(ASSIGNMENT) Give back an exact copy of the lines in the records below, from the line that has "Computed with PBE, PAW" through the line that has "2.59 | 4.71 |", and nothing besides.

(LISTED RECORDS)
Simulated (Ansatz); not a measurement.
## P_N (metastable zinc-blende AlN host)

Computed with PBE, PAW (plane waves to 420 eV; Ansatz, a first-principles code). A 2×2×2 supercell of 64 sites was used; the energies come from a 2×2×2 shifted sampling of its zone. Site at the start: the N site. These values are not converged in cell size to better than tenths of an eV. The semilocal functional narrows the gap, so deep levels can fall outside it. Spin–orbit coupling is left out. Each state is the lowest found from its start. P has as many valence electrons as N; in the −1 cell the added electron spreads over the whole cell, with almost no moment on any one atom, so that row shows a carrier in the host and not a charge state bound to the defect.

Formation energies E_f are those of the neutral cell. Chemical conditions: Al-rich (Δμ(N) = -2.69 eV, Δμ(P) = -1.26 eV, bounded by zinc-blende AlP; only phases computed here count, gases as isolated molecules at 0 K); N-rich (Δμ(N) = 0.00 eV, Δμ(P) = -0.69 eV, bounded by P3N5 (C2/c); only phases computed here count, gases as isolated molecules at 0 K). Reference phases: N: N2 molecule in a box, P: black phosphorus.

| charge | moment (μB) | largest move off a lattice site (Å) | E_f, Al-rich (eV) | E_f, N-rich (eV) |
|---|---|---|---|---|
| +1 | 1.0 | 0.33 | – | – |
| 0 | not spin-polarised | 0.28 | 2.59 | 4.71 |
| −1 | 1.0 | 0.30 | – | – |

(TASK RESULT)
Computed with PBE, PAW (plane waves to 420 eV; Ansatz, a first-principles code). A 2×2×2 supercell of 64 sites was used; the energies come from a 2×2×2 shifted sampling of its zone. Site at the start: the N site. These values are not converged in cell size to better than tenths of an eV. The semilocal functional narrows the gap, so deep levels can fall outside it. Spin–orbit coupling is left out. Each state is the lowest found from its start. P has as many valence electrons as N; in the −1 cell the added electron spreads over the whole cell, with almost no moment on any one atom, so that row shows a carrier in the host and not a charge state bound to the defect.

Formation energies E_f are those of the neutral cell. Chemical conditions: Al-rich (Δμ(N) = -2.69 eV, Δμ(P) = -1.26 eV, bounded by zinc-blende AlP; only phases computed here count, gases as isolated molecules at 0 K); N-rich (Δμ(N) = 0.00 eV, Δμ(P) = -0.69 eV, bounded by P3N5 (C2/c); only phases computed here count, gases as isolated molecules at 0 K). Reference phases: N: N2 molecule in a box, P: black phosphorus.

| charge | moment (μB) | largest move off a lattice site (Å) | E_f, Al-rich (eV) | E_f, N-rich (eV) |
|---|---|---|---|---|
| +1 | 1.0 | 0.33 | – | – |
| 0 | not spin-polarised | 0.28 | 2.59 | 4.71 |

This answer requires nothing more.